# # # # # # #
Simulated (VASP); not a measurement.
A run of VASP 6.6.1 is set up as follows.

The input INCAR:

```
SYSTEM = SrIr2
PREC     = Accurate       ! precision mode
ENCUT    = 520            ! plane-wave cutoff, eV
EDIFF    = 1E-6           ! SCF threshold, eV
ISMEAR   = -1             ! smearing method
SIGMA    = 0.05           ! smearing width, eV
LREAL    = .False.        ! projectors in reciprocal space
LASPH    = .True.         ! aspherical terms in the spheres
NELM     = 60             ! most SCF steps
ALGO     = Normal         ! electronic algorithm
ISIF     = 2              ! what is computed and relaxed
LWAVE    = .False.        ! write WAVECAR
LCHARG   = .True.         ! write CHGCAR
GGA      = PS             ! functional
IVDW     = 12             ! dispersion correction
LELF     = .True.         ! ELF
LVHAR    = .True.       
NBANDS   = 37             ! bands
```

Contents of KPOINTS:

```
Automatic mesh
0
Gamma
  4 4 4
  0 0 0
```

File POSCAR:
# # # # # # #

# Assigned task
Output the full listing above word for word.

# Result
Simulated (VASP); not a measurement.
A run of VASP 6.6.1 is set up as follows.

The input INCAR:

```
SYSTEM = SrIr2
PREC     = Accurate       ! precision mode
ENCUT    = 520            ! plane-wave cutoff, eV
EDIFF    = 1E-6           ! SCF threshold, eV
ISMEAR   = -1             ! smearing method
SIGMA    = 0.05           ! smearing width, eV
LREAL    = .False.        ! projectors in reciprocal space
LASPH    = .True.         ! aspherical terms in the spheres
NELM     = 60             ! most SCF steps
ALGO     = Normal         ! electronic algorithm
ISIF     = 2              ! what is computed and relaxed
LWAVE    = .False.        ! write WAVECAR
LCHARG   = .True.         ! write CHGCAR
GGA      = PS             ! functional
IVDW     = 12             ! dispersion correction
LELF     = .True.         ! ELF
LVHAR    = .True.       
NBANDS   = 37             ! bands
```

Contents of KPOINTS:

```
Automatic mesh
0
Gamma
  4 4 4
  0 0 0
```

File POSCAR:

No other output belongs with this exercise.